> DATASET EXTRACT:
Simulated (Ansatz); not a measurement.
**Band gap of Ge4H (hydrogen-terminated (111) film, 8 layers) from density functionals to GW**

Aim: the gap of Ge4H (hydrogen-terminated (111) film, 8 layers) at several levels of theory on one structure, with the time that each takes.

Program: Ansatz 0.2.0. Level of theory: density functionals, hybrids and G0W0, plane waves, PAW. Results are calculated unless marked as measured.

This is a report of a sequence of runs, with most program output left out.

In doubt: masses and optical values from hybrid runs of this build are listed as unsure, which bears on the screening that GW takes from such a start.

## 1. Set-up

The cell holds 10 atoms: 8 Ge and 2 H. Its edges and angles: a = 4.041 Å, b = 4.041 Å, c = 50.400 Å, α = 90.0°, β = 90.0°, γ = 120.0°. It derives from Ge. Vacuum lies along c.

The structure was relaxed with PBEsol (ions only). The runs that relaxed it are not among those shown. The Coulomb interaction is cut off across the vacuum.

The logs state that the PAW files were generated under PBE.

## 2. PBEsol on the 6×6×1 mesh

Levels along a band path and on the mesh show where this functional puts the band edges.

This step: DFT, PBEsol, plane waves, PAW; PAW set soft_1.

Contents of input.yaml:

> ACTION ITEM: With the records above in view, retype each one exactly.

> ANSWER BOX:
Simulated (Ansatz); not a measurement.
**Band gap of Ge4H (hydrogen-terminated (111) film, 8 layers) from density functionals to GW**

Aim: the gap of Ge4H (hydrogen-terminated (111) film, 8 layers) at several levels of theory on one structure, with the time that each takes.

Program: Ansatz 0.2.0. Level of theory: density functionals, hybrids and G0W0, plane waves, PAW. Results are calculated unless marked as measured.

This is a report of a sequence of runs, with most program output left out.

In doubt: masses and optical values from hybrid runs of this build are listed as unsure, which bears on the screening that GW takes from such a start.

## 1. Set-up

The cell holds 10 atoms: 8 Ge and 2 H. Its edges and angles: a = 4.041 Å, b = 4.041 Å, c = 50.400 Å, α = 90.0°, β = 90.0°, γ = 120.0°. It derives from Ge. Vacuum lies along c.

The structure was relaxed with PBEsol (ions only). The runs that relaxed it are not among those shown. The Coulomb interaction is cut off across the vacuum.

The logs state that the PAW files were generated under PBE.

## 2. PBEsol on the 6×6×1 mesh

Levels along a band path and on the mesh show where this functional puts the band edges.

This step: DFT, PBEsol, plane waves, PAW; PAW set soft_1.

Contents of input.yaml:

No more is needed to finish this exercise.